Word for word, restate the entries below from their first line through the line that contains "The density hangs".

_RECORDS SUPPLIED_
★ ★ ★ ★ ★
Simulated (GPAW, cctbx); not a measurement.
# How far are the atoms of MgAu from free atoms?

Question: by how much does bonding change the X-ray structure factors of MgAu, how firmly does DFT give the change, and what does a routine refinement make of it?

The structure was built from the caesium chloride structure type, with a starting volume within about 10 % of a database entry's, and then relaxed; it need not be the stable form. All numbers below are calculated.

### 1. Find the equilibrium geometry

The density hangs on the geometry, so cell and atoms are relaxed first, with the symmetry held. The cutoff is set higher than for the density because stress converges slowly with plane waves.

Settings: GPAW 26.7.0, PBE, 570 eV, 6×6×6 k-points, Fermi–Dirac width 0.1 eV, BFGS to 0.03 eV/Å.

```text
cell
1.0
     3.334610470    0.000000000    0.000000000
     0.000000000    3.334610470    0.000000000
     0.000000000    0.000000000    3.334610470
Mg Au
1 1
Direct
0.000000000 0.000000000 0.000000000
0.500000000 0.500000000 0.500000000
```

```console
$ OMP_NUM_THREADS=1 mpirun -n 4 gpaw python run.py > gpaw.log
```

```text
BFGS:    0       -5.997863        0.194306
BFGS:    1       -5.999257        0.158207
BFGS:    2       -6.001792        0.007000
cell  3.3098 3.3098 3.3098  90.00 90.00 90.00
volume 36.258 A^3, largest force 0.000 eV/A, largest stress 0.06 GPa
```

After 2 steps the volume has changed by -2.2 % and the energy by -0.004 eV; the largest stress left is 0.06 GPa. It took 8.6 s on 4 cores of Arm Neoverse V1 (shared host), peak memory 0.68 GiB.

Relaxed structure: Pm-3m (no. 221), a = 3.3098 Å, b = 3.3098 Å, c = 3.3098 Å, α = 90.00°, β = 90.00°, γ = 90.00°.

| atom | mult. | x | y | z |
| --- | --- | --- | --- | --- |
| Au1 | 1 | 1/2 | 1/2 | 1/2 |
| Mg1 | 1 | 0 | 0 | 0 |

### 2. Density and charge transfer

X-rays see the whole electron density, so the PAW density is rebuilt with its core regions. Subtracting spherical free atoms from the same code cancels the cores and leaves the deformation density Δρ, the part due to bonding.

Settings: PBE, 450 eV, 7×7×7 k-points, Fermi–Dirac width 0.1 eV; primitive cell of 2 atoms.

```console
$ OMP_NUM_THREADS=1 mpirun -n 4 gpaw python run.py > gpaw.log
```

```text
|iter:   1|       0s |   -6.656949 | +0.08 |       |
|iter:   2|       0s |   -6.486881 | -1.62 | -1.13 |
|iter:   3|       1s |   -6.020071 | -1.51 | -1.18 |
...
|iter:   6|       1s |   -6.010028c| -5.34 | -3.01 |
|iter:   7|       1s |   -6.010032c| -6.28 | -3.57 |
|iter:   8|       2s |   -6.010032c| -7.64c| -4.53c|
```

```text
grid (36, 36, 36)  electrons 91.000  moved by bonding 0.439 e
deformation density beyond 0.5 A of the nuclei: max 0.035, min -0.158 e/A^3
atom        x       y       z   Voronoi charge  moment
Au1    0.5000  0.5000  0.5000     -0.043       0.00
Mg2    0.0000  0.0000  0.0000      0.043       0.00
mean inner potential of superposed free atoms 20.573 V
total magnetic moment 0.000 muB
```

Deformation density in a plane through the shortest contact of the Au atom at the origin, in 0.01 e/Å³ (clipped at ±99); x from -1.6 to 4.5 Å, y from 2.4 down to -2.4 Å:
★ ★ ★ ★ ★

_EXERCISE RESPONSE_
Simulated (GPAW, cctbx); not a measurement.
# How far are the atoms of MgAu from free atoms?

Question: by how much does bonding change the X-ray structure factors of MgAu, how firmly does DFT give the change, and what does a routine refinement make of it?

The structure was built from the caesium chloride structure type, with a starting volume within about 10 % of a database entry's, and then relaxed; it need not be the stable form. All numbers below are calculated.

### 1. Find the equilibrium geometry

The density hangs on the geometry, so cell and atoms are relaxed first, with the symmetry held. The cutoff is set higher than for the density because stress converges slowly with plane waves.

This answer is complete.